*** Opening of Source data ***

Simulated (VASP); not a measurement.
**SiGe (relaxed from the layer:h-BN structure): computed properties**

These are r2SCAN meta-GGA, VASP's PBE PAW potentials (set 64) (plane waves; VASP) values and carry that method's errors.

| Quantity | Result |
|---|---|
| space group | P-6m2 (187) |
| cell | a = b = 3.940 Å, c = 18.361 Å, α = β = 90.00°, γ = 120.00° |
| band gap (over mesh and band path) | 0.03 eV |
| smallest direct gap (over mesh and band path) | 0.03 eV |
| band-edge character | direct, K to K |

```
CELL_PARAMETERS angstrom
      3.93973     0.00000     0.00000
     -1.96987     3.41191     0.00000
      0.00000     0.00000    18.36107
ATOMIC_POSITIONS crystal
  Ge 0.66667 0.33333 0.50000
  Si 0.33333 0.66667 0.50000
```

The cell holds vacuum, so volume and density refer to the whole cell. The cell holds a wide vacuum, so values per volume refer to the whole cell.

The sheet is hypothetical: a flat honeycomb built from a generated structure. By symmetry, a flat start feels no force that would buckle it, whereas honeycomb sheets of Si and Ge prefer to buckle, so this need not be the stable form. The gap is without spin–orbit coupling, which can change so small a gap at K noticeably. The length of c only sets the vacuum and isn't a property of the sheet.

*** Close of Source data ***

Activity
Please output only the lines from the first line of the entries through the line with "The cell holds vacuum, so", both included, exactly as written.

Written answer
Simulated (VASP); not a measurement.
**SiGe (relaxed from the layer:h-BN structure): computed properties**

These are r2SCAN meta-GGA, VASP's PBE PAW potentials (set 64) (plane waves; VASP) values and carry that method's errors.

| Quantity | Result |
|---|---|
| space group | P-6m2 (187) |
| cell | a = b = 3.940 Å, c = 18.361 Å, α = β = 90.00°, γ = 120.00° |
| band gap (over mesh and band path) | 0.03 eV |
| smallest direct gap (over mesh and band path) | 0.03 eV |
| band-edge character | direct, K to K |

```
CELL_PARAMETERS angstrom
      3.93973     0.00000     0.00000
     -1.96987     3.41191     0.00000
      0.00000     0.00000    18.36107
ATOMIC_POSITIONS crystal
  Ge 0.66667 0.33333 0.50000
  Si 0.33333 0.66667 0.50000
```

The cell holds vacuum, so volume and density refer to the whole cell. The cell holds a wide vacuum, so values per volume refer to the whole cell.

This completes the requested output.